Work request:
Below are records that must be duplicated exactly.

=====
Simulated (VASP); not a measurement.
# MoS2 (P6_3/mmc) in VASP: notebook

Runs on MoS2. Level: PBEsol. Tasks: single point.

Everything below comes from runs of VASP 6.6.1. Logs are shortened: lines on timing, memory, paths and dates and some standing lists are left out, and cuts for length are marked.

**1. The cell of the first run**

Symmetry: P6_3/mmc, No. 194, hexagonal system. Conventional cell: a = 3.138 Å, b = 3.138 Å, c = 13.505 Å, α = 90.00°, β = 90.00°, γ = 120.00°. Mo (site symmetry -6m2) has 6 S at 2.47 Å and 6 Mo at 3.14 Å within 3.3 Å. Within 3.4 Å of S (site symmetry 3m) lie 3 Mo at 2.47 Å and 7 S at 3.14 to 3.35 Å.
=====

Reply:
Simulated (VASP); not a measurement.
# MoS2 (P6_3/mmc) in VASP: notebook

Runs on MoS2. Level: PBEsol. Tasks: single point.

Everything below comes from runs of VASP 6.6.1. Logs are shortened: lines on timing, memory, paths and dates and some standing lists are left out, and cuts for length are marked.

**1. The cell of the first run**

Symmetry: P6_3/mmc, No. 194, hexagonal system. Conventional cell: a = 3.138 Å, b = 3.138 Å, c = 13.505 Å, α = 90.00°, β = 90.00°, γ = 120.00°. Mo (site symmetry -6m2) has 6 S at 2.47 Å and 6 Mo at 3.14 Å within 3.3 Å. Within 3.4 Å of S (site symmetry 3m) lie 3 Mo at 2.47 Å and 7 S at 3.14 to 3.35 Å.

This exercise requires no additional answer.